BEGIN Data for review

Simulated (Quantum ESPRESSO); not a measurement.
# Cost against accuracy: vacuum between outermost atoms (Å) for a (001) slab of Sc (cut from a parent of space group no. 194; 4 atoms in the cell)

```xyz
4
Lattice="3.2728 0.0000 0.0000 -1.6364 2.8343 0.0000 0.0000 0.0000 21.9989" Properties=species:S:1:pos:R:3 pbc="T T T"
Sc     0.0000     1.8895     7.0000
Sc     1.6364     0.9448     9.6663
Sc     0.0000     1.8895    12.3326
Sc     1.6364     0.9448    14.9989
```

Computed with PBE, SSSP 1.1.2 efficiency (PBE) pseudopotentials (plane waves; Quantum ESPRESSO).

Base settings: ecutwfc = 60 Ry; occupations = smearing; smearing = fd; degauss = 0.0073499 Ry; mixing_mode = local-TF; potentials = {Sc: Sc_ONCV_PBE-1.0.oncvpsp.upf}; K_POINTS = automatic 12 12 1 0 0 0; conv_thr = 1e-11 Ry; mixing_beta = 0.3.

END Data for review

Task item: Only one part of the material above is to be transcribed, namely the lines starting with the line that has "# Cost against" and going on through the line that has "Computed with PBE, SSSP", exactly as they stand.

Task response:
# Cost against accuracy: vacuum between outermost atoms (Å) for a (001) slab of Sc (cut from a parent of space group no. 194; 4 atoms in the cell)

```xyz
4
Lattice="3.2728 0.0000 0.0000 -1.6364 2.8343 0.0000 0.0000 0.0000 21.9989" Properties=species:S:1:pos:R:3 pbc="T T T"
Sc     0.0000     1.8895     7.0000
Sc     1.6364     0.9448     9.6663
Sc     0.0000     1.8895    12.3326
Sc     1.6364     0.9448    14.9989
```

Computed with PBE, SSSP 1.1.2 efficiency (PBE) pseudopotentials (plane waves; Quantum ESPRESSO).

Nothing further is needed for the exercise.